**SOURCE DATA:**
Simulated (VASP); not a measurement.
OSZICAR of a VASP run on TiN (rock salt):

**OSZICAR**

**ACTION ITEM:** Your answer must consist of every line above, transcribed verbatim.

**SOLUTION:**
Simulated (VASP); not a measurement.
OSZICAR of a VASP run on TiN (rock salt):

**OSZICAR**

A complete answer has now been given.